= EXERCISE =
Exactly reproduce the data from its first line through the line with "The reference is", leaving out every line after it.

BEGIN SUPPLIED INFORMATION

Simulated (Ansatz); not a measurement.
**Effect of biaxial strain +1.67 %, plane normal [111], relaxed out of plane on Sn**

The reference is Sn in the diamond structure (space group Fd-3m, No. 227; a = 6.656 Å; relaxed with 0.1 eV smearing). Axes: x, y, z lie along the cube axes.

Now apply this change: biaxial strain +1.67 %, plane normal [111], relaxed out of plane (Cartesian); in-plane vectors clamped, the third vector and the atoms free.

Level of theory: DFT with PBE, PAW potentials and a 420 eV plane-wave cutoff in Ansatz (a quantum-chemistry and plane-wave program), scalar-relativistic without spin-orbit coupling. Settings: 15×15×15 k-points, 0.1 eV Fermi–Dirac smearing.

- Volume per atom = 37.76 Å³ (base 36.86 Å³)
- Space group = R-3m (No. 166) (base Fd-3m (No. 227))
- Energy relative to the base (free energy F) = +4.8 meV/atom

END SUPPLIED INFORMATION

= ANSWER SPACE =
Simulated (Ansatz); not a measurement.
**Effect of biaxial strain +1.67 %, plane normal [111], relaxed out of plane on Sn**

The reference is Sn in the diamond structure (space group Fd-3m, No. 227; a = 6.656 Å; relaxed with 0.1 eV smearing). Axes: x, y, z lie along the cube axes.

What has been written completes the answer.